*Data shown*.
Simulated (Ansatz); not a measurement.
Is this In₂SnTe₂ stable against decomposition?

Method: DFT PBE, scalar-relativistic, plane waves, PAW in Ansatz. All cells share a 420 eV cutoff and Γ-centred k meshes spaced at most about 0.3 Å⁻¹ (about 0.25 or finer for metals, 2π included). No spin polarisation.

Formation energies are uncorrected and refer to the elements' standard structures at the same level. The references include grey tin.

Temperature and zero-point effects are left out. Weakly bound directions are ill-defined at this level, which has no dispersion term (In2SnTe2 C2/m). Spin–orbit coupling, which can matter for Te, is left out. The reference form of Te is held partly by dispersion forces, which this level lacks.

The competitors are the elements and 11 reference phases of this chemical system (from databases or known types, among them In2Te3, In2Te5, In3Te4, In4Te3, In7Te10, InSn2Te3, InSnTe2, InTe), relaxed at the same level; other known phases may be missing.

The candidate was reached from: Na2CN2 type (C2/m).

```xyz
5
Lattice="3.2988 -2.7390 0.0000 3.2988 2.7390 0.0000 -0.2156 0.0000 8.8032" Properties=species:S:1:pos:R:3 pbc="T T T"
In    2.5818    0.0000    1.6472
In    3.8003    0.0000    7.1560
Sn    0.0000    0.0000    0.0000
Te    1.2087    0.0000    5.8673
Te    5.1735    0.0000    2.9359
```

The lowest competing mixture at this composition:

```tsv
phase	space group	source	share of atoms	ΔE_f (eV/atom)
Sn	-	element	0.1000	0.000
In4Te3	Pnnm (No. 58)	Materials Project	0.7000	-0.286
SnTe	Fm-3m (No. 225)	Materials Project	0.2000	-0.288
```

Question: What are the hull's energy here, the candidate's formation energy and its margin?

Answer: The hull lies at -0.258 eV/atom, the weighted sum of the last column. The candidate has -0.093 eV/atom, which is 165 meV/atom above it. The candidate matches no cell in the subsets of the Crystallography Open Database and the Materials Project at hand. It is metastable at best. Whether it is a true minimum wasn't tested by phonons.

*Exercise*. Set down again, word for word, the stretch of records from the line with "Formation energies are" to the line with "Question: What are", both of those lines included.

*Task solution*.
Formation energies are uncorrected and refer to the elements' standard structures at the same level. The references include grey tin.

Temperature and zero-point effects are left out. Weakly bound directions are ill-defined at this level, which has no dispersion term (In2SnTe2 C2/m). Spin–orbit coupling, which can matter for Te, is left out. The reference form of Te is held partly by dispersion forces, which this level lacks.

The competitors are the elements and 11 reference phases of this chemical system (from databases or known types, among them In2Te3, In2Te5, In3Te4, In4Te3, In7Te10, InSn2Te3, InSnTe2, InTe), relaxed at the same level; other known phases may be missing.

The candidate was reached from: Na2CN2 type (C2/m).

```xyz
5
Lattice="3.2988 -2.7390 0.0000 3.2988 2.7390 0.0000 -0.2156 0.0000 8.8032" Properties=species:S:1:pos:R:3 pbc="T T T"
In    2.5818    0.0000    1.6472
In    3.8003    0.0000    7.1560
Sn    0.0000    0.0000    0.0000
Te    1.2087    0.0000    5.8673
Te    5.1735    0.0000    2.9359
```

The lowest competing mixture at this composition:

```tsv
phase	space group	source	share of atoms	ΔE_f (eV/atom)
Sn	-	element	0.1000	0.000
In4Te3	Pnnm (No. 58)	Materials Project	0.7000	-0.286
SnTe	Fm-3m (No. 225)	Materials Project	0.2000	-0.288
```

Question: What are the hull's energy here, the candidate's formation energy and its margin?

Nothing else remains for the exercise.